--------------------------------------------------

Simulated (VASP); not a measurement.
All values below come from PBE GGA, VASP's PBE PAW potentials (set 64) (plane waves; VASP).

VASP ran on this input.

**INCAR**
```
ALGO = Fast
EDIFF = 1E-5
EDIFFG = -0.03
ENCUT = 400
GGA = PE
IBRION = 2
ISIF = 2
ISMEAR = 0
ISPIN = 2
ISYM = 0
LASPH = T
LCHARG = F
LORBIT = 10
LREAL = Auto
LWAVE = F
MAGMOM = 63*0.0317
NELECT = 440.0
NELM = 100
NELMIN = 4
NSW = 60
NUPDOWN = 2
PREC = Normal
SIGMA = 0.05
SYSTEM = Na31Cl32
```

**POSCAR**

--------------------------------------------------

▸ Work task
Set down every entry exactly as it appears.

▸ Task output
Simulated (VASP); not a measurement.
All values below come from PBE GGA, VASP's PBE PAW potentials (set 64) (plane waves; VASP).

VASP ran on this input.

**INCAR**
```
ALGO = Fast
EDIFF = 1E-5
EDIFFG = -0.03
ENCUT = 400
GGA = PE
IBRION = 2
ISIF = 2
ISMEAR = 0
ISPIN = 2
ISYM = 0
LASPH = T
LCHARG = F
LORBIT = 10
LREAL = Auto
LWAVE = F
MAGMOM = 63*0.0317
NELECT = 440.0
NELM = 100
NELMIN = 4
NSW = 60
NUPDOWN = 2
PREC = Normal
SIGMA = 0.05
SYSTEM = Na31Cl32
```

**POSCAR**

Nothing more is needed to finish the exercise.